_AVAILABLE DATA:_
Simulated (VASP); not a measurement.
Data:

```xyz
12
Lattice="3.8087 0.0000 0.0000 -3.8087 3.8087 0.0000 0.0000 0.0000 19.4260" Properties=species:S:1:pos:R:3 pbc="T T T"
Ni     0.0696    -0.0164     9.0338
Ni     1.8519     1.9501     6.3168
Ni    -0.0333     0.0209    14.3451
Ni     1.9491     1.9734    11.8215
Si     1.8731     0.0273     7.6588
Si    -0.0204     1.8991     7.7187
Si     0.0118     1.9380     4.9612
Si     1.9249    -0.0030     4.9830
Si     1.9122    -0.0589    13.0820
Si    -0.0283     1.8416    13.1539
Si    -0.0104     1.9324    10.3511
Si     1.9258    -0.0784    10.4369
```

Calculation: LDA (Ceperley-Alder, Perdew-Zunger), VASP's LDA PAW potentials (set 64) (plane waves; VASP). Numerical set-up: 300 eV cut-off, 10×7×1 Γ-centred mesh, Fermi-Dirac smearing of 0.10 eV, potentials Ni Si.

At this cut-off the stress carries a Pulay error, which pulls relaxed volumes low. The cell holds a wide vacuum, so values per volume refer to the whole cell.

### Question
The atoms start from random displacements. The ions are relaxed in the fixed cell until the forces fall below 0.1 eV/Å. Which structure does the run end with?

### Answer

_BRIEF:_ In the listing above, find the line containing "At this cut-off" and the line containing "### Question", then quote both, plus every line between them, exactly as written.

_EXERCISE OUTPUT:_
At this cut-off the stress carries a Pulay error, which pulls relaxed volumes low. The cell holds a wide vacuum, so values per volume refer to the whole cell.

### Question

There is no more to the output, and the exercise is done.